---------- Provided data

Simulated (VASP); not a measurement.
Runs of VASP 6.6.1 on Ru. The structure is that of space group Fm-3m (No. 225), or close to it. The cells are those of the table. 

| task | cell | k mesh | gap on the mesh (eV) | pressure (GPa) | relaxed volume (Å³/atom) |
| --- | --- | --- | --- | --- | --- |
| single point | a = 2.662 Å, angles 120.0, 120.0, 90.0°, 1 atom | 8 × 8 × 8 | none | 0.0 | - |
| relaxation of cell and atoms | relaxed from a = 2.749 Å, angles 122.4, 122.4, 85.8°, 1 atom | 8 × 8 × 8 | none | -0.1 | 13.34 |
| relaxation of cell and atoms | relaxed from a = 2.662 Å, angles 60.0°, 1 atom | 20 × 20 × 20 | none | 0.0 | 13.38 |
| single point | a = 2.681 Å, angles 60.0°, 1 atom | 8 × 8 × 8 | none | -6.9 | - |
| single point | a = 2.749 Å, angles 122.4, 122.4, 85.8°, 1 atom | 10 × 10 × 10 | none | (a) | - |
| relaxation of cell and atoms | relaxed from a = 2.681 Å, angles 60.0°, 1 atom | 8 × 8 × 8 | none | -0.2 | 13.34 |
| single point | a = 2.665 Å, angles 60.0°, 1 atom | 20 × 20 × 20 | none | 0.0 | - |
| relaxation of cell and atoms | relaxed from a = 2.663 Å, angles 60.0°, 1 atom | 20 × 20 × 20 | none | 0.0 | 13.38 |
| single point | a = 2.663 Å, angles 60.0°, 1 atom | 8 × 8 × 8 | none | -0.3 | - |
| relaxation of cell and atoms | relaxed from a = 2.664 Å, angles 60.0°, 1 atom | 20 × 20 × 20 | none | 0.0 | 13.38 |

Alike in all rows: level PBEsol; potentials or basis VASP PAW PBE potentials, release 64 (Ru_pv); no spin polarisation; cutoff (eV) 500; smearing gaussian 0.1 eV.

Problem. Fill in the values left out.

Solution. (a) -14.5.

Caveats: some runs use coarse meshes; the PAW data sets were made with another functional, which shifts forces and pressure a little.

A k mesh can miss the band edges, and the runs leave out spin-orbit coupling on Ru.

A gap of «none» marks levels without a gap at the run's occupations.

--------------------

For the listing above, print only the lines starting at the line containing "none | -6.9 | - |" and ending at the line containing "none | (a) | - |", exactly, both included.

| single point | a = 2.681 Å, angles 60.0°, 1 atom | 8 × 8 × 8 | none | -6.9 | - |
| single point | a = 2.749 Å, angles 122.4, 122.4, 85.8°, 1 atom | 10 × 10 × 10 | none | (a) | - |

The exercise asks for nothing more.